→ **DATASET RECORDS**
————
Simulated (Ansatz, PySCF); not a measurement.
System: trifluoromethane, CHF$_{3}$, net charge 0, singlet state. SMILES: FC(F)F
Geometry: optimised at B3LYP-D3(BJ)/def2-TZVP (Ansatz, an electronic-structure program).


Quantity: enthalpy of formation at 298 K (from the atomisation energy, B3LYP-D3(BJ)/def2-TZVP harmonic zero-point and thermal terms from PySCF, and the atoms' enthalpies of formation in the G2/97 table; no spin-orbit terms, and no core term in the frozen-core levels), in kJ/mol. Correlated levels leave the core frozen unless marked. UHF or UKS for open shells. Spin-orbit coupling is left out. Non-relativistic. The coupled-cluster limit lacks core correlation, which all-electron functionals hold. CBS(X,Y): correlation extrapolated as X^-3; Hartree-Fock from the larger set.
————

→ **ACTION ITEM**
Starting with the first line above and ending with the line that holds "Geometry: optimised at", restate each line word for word and add nothing else.

→ **PROBLEM SOLUTION**
Simulated (Ansatz, PySCF); not a measurement.
System: trifluoromethane, CHF$_{3}$, net charge 0, singlet state. SMILES: FC(F)F
Geometry: optimised at B3LYP-D3(BJ)/def2-TZVP (Ansatz, an electronic-structure program).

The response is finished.